### [RECORD EXCERPTS]
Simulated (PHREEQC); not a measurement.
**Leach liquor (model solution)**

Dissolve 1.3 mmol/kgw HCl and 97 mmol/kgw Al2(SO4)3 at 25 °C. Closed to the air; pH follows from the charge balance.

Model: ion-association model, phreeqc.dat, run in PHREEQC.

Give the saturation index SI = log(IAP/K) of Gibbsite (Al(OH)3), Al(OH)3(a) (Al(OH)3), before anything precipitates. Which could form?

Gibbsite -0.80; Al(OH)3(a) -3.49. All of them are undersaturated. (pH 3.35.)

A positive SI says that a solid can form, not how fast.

### [EXERCISE]
Each line in the listing above is to be returned unchanged.

### [WRITTEN ANSWER]
Simulated (PHREEQC); not a measurement.
**Leach liquor (model solution)**

Dissolve 1.3 mmol/kgw HCl and 97 mmol/kgw Al2(SO4)3 at 25 °C. Closed to the air; pH follows from the charge balance.

Model: ion-association model, phreeqc.dat, run in PHREEQC.

Give the saturation index SI = log(IAP/K) of Gibbsite (Al(OH)3), Al(OH)3(a) (Al(OH)3), before anything precipitates. Which could form?

Gibbsite -0.80; Al(OH)3(a) -3.49. All of them are undersaturated. (pH 3.35.)

A positive SI says that a solid can form, not how fast.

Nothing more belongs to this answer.